* _Work item_: Can you quote, word for word, every line from the first line of the records below through the line containing "Theory: DFT r2SCAN, scalar-relativistic, plane", and nothing else?

* _Listed entries_:
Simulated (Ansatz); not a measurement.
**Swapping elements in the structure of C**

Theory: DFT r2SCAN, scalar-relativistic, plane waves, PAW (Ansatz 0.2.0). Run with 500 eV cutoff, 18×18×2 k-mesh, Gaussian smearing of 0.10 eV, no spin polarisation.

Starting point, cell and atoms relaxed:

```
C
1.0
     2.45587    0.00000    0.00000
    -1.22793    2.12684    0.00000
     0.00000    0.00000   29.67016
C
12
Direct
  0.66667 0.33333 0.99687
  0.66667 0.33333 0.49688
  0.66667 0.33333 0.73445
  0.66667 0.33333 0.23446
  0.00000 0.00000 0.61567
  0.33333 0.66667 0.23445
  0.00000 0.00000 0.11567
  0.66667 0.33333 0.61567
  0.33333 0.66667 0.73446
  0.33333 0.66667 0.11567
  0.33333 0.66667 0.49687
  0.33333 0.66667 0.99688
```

* _Response_:
Simulated (Ansatz); not a measurement.
**Swapping elements in the structure of C**

Theory: DFT r2SCAN, scalar-relativistic, plane waves, PAW (Ansatz 0.2.0). Run with 500 eV cutoff, 18×18×2 k-mesh, Gaussian smearing of 0.10 eV, no spin polarisation.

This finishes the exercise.